_WORK ITEM_. All of the data below is to be returned unaltered.

LISTED RECORDS START

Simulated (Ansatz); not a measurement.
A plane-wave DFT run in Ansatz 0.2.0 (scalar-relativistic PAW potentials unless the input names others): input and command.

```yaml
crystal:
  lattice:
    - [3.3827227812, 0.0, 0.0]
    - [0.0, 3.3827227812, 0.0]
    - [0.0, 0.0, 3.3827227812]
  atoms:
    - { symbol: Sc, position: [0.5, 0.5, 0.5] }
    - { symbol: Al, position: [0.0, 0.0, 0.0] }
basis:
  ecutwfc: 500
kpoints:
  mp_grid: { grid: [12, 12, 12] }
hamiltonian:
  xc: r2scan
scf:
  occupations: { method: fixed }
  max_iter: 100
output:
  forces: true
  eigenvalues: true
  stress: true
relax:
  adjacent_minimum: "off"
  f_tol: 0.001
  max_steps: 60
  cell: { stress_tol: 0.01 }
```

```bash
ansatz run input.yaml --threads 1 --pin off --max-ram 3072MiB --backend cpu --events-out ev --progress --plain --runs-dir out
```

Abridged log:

LISTED RECORDS END

_EXERCISE ANSWER_.
Simulated (Ansatz); not a measurement.
A plane-wave DFT run in Ansatz 0.2.0 (scalar-relativistic PAW potentials unless the input names others): input and command.

```yaml
crystal:
  lattice:
    - [3.3827227812, 0.0, 0.0]
    - [0.0, 3.3827227812, 0.0]
    - [0.0, 0.0, 3.3827227812]
  atoms:
    - { symbol: Sc, position: [0.5, 0.5, 0.5] }
    - { symbol: Al, position: [0.0, 0.0, 0.0] }
basis:
  ecutwfc: 500
kpoints:
  mp_grid: { grid: [12, 12, 12] }
hamiltonian:
  xc: r2scan
scf:
  occupations: { method: fixed }
  max_iter: 100
output:
  forces: true
  eigenvalues: true
  stress: true
relax:
  adjacent_minimum: "off"
  f_tol: 0.001
  max_steps: 60
  cell: { stress_tol: 0.01 }
```

```bash
ansatz run input.yaml --threads 1 --pin off --max-ram 3072MiB --backend cpu --events-out ev --progress --plain --runs-dir out
```

Abridged log:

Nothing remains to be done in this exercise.